▶ [Activity]:
The entries below contain a line with "The computed numbers" and a line with "- antiparallel, q = (1/2, 1/2, 1/2)". Quote exactly those two lines and all lines between them.

-------- Dataset excerpts
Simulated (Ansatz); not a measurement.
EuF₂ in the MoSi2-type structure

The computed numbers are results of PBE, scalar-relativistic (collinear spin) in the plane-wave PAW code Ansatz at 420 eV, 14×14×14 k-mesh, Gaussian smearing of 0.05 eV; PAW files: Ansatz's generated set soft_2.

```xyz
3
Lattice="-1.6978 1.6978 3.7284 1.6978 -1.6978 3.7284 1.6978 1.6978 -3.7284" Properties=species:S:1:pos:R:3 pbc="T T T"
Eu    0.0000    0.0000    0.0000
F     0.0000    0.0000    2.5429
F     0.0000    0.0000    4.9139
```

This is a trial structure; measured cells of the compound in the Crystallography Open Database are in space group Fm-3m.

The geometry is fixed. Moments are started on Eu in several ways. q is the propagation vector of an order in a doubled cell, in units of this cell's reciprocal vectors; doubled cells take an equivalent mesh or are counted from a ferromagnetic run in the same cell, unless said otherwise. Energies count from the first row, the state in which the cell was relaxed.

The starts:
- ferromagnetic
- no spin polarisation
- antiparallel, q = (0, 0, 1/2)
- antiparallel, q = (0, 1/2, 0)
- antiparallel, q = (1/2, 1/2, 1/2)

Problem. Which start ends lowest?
----------------

▶ [Answer box]:
The computed numbers are results of PBE, scalar-relativistic (collinear spin) in the plane-wave PAW code Ansatz at 420 eV, 14×14×14 k-mesh, Gaussian smearing of 0.05 eV; PAW files: Ansatz's generated set soft_2.

```xyz
3
Lattice="-1.6978 1.6978 3.7284 1.6978 -1.6978 3.7284 1.6978 1.6978 -3.7284" Properties=species:S:1:pos:R:3 pbc="T T T"
Eu    0.0000    0.0000    0.0000
F     0.0000    0.0000    2.5429
F     0.0000    0.0000    4.9139
```

This is a trial structure; measured cells of the compound in the Crystallography Open Database are in space group Fm-3m.

The geometry is fixed. Moments are started on Eu in several ways. q is the propagation vector of an order in a doubled cell, in units of this cell's reciprocal vectors; doubled cells take an equivalent mesh or are counted from a ferromagnetic run in the same cell, unless said otherwise. Energies count from the first row, the state in which the cell was relaxed.

The starts:
- ferromagnetic
- no spin polarisation
- antiparallel, q = (0, 0, 1/2)
- antiparallel, q = (0, 1/2, 0)
- antiparallel, q = (1/2, 1/2, 1/2)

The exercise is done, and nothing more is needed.